Activity
Produce an exact copy of the lines below, starting at the first and ending with the line containing "[Paths, hosts, dates, memory".

##### Given records
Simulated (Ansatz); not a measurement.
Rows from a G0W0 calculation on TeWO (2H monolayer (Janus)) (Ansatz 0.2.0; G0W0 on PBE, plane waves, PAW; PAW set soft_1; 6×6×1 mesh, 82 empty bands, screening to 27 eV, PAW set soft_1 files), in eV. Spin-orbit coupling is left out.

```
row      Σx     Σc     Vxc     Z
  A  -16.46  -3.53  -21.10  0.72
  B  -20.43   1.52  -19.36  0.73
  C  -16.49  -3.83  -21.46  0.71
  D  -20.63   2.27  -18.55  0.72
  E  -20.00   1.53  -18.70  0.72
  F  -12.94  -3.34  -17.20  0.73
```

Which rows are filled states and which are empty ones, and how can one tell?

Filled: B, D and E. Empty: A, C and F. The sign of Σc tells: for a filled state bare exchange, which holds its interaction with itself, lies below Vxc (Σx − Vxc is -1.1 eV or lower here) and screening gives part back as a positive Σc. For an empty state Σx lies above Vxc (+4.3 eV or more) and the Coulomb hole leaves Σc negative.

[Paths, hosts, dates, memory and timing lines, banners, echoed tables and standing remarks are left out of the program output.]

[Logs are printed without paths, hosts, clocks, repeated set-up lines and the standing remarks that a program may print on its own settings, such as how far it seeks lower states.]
##########

Written response
Simulated (Ansatz); not a measurement.
Rows from a G0W0 calculation on TeWO (2H monolayer (Janus)) (Ansatz 0.2.0; G0W0 on PBE, plane waves, PAW; PAW set soft_1; 6×6×1 mesh, 82 empty bands, screening to 27 eV, PAW set soft_1 files), in eV. Spin-orbit coupling is left out.

```
row      Σx     Σc     Vxc     Z
  A  -16.46  -3.53  -21.10  0.72
  B  -20.43   1.52  -19.36  0.73
  C  -16.49  -3.83  -21.46  0.71
  D  -20.63   2.27  -18.55  0.72
  E  -20.00   1.53  -18.70  0.72
  F  -12.94  -3.34  -17.20  0.73
```

Which rows are filled states and which are empty ones, and how can one tell?

Filled: B, D and E. Empty: A, C and F. The sign of Σc tells: for a filled state bare exchange, which holds its interaction with itself, lies below Vxc (Σx − Vxc is -1.1 eV or lower here) and screening gives part back as a positive Σc. For an empty state Σx lies above Vxc (+4.3 eV or more) and the Coulomb hole leaves Σc negative.

[Paths, hosts, dates, memory and timing lines, banners, echoed tables and standing remarks are left out of the program output.]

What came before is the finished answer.